---------- ENTRIES SHOWN
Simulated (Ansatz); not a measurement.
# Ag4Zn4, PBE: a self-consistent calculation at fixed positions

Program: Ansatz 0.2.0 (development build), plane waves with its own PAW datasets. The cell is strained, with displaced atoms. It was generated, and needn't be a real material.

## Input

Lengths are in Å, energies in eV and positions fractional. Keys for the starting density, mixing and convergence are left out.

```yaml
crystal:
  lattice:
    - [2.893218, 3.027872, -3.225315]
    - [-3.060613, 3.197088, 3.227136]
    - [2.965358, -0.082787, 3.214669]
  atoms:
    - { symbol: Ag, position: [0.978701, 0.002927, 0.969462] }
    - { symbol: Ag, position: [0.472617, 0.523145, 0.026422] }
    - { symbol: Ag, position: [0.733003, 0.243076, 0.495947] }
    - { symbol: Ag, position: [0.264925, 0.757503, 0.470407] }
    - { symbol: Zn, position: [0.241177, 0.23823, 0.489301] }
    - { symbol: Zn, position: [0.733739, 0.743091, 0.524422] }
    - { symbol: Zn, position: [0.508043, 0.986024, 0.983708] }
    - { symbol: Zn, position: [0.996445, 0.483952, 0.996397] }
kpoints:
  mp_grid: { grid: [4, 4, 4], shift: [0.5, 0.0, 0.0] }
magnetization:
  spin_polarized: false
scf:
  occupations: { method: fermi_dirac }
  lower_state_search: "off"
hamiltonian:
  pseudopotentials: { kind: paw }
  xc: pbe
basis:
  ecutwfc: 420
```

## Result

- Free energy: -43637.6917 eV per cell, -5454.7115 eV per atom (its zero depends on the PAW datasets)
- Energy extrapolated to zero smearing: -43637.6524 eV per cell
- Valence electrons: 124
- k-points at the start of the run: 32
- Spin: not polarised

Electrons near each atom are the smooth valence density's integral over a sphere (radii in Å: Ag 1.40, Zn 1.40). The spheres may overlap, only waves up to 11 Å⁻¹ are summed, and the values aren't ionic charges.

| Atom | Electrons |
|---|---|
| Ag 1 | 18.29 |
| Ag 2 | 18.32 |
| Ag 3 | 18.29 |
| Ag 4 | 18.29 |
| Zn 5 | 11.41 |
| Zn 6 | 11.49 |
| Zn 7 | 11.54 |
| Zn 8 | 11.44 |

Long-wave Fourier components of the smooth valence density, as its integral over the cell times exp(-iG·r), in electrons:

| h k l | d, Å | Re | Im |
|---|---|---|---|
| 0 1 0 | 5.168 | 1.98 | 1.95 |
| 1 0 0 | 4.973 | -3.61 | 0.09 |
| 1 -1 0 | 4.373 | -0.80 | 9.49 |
--------------------

◆ WORK TASK:
Print the listing above from its first line through the line with "- Spin: not polarised", and stop there.

◆ EXERCISE OUTPUT:
Simulated (Ansatz); not a measurement.
# Ag4Zn4, PBE: a self-consistent calculation at fixed positions

Program: Ansatz 0.2.0 (development build), plane waves with its own PAW datasets. The cell is strained, with displaced atoms. It was generated, and needn't be a real material.

## Input

Lengths are in Å, energies in eV and positions fractional. Keys for the starting density, mixing and convergence are left out.

```yaml
crystal:
  lattice:
    - [2.893218, 3.027872, -3.225315]
    - [-3.060613, 3.197088, 3.227136]
    - [2.965358, -0.082787, 3.214669]
  atoms:
    - { symbol: Ag, position: [0.978701, 0.002927, 0.969462] }
    - { symbol: Ag, position: [0.472617, 0.523145, 0.026422] }
    - { symbol: Ag, position: [0.733003, 0.243076, 0.495947] }
    - { symbol: Ag, position: [0.264925, 0.757503, 0.470407] }
    - { symbol: Zn, position: [0.241177, 0.23823, 0.489301] }
    - { symbol: Zn, position: [0.733739, 0.743091, 0.524422] }
    - { symbol: Zn, position: [0.508043, 0.986024, 0.983708] }
    - { symbol: Zn, position: [0.996445, 0.483952, 0.996397] }
kpoints:
  mp_grid: { grid: [4, 4, 4], shift: [0.5, 0.0, 0.0] }
magnetization:
  spin_polarized: false
scf:
  occupations: { method: fermi_dirac }
  lower_state_search: "off"
hamiltonian:
  pseudopotentials: { kind: paw }
  xc: pbe
basis:
  ecutwfc: 420
```

## Result

- Free energy: -43637.6917 eV per cell, -5454.7115 eV per atom (its zero depends on the PAW datasets)
- Energy extrapolated to zero smearing: -43637.6524 eV per cell
- Valence electrons: 124
- k-points at the start of the run: 32
- Spin: not polarised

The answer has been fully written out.